▶ Work task:
Please give back, word for word, each line from the start of the entries through the one in which "- HSE06+SOC, valence offset (eV): -0.12" is found.

·····

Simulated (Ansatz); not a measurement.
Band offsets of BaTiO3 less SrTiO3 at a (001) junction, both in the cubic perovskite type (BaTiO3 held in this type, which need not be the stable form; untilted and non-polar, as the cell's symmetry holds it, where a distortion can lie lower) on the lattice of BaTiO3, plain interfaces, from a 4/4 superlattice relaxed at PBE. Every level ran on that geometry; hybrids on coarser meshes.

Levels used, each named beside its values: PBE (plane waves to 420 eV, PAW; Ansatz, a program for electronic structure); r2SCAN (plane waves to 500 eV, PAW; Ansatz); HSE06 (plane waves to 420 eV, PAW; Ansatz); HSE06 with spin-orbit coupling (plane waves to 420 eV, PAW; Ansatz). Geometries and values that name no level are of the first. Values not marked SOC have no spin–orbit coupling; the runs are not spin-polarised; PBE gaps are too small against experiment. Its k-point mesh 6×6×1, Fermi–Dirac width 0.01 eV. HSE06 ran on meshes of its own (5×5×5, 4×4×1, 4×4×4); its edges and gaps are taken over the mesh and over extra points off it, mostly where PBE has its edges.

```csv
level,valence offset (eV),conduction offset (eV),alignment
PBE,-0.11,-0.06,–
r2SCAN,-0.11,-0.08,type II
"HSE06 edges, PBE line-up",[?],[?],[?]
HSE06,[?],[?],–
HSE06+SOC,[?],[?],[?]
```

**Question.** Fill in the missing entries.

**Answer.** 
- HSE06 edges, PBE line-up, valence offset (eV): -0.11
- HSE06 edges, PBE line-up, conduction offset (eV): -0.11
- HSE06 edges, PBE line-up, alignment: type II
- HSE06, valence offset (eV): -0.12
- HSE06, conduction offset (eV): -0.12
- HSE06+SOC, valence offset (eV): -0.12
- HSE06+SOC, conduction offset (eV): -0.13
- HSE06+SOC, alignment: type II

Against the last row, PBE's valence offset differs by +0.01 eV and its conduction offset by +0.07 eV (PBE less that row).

·····

▶ Written reply:
Simulated (Ansatz); not a measurement.
Band offsets of BaTiO3 less SrTiO3 at a (001) junction, both in the cubic perovskite type (BaTiO3 held in this type, which need not be the stable form; untilted and non-polar, as the cell's symmetry holds it, where a distortion can lie lower) on the lattice of BaTiO3, plain interfaces, from a 4/4 superlattice relaxed at PBE. Every level ran on that geometry; hybrids on coarser meshes.

Levels used, each named beside its values: PBE (plane waves to 420 eV, PAW; Ansatz, a program for electronic structure); r2SCAN (plane waves to 500 eV, PAW; Ansatz); HSE06 (plane waves to 420 eV, PAW; Ansatz); HSE06 with spin-orbit coupling (plane waves to 420 eV, PAW; Ansatz). Geometries and values that name no level are of the first. Values not marked SOC have no spin–orbit coupling; the runs are not spin-polarised; PBE gaps are too small against experiment. Its k-point mesh 6×6×1, Fermi–Dirac width 0.01 eV. HSE06 ran on meshes of its own (5×5×5, 4×4×1, 4×4×4); its edges and gaps are taken over the mesh and over extra points off it, mostly where PBE has its edges.

```csv
level,valence offset (eV),conduction offset (eV),alignment
PBE,-0.11,-0.06,–
r2SCAN,-0.11,-0.08,type II
"HSE06 edges, PBE line-up",[?],[?],[?]
HSE06,[?],[?],–
HSE06+SOC,[?],[?],[?]
```

**Question.** Fill in the missing entries.

**Answer.** 
- HSE06 edges, PBE line-up, valence offset (eV): -0.11
- HSE06 edges, PBE line-up, conduction offset (eV): -0.11
- HSE06 edges, PBE line-up, alignment: type II
- HSE06, valence offset (eV): -0.12
- HSE06, conduction offset (eV): -0.12
- HSE06+SOC, valence offset (eV): -0.12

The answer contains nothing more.